**Work item:** Starting at the first line of the data below, repeat each line word for word up to and including the line with "Computed with SIESTA".

**Data for review:**
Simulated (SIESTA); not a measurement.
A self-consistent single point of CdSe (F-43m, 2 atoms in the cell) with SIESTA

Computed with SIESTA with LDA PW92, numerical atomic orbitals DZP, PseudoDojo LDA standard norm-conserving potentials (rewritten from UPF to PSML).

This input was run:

**Task output:**
Simulated (SIESTA); not a measurement.
A self-consistent single point of CdSe (F-43m, 2 atoms in the cell) with SIESTA

Computed with SIESTA with LDA PW92, numerical atomic orbitals DZP, PseudoDojo LDA standard norm-conserving potentials (rewritten from UPF to PSML).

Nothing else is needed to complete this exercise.